→ Work item
Only the opening lines of the listing, through the one with "Potentials or basis: VASP", are to be retyped, each exactly as it stands.

(Material provided Opens)

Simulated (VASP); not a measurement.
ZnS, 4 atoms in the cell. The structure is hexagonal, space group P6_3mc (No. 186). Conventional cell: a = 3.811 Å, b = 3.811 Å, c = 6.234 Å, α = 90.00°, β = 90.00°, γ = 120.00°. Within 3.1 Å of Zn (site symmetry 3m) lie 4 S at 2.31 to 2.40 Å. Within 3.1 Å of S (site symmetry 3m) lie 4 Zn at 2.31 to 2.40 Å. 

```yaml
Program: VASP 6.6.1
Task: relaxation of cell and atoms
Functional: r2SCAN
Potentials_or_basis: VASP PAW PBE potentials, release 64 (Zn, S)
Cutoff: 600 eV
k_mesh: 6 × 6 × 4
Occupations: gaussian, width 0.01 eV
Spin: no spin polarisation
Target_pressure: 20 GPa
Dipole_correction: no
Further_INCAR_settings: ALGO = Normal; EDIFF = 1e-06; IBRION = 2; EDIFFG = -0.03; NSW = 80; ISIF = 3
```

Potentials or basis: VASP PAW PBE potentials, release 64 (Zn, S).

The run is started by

(Material provided Closes)

→ Written solution
Simulated (VASP); not a measurement.
ZnS, 4 atoms in the cell. The structure is hexagonal, space group P6_3mc (No. 186). Conventional cell: a = 3.811 Å, b = 3.811 Å, c = 6.234 Å, α = 90.00°, β = 90.00°, γ = 120.00°. Within 3.1 Å of Zn (site symmetry 3m) lie 4 S at 2.31 to 2.40 Å. Within 3.1 Å of S (site symmetry 3m) lie 4 Zn at 2.31 to 2.40 Å. 

```yaml
Program: VASP 6.6.1
Task: relaxation of cell and atoms
Functional: r2SCAN
Potentials_or_basis: VASP PAW PBE potentials, release 64 (Zn, S)
Cutoff: 600 eV
k_mesh: 6 × 6 × 4
Occupations: gaussian, width 0.01 eV
Spin: no spin polarisation
Target_pressure: 20 GPa
Dipole_correction: no
Further_INCAR_settings: ALGO = Normal; EDIFF = 1e-06; IBRION = 2; EDIFFG = -0.03; NSW = 80; ISIF = 3
```

Potentials or basis: VASP PAW PBE potentials, release 64 (Zn, S).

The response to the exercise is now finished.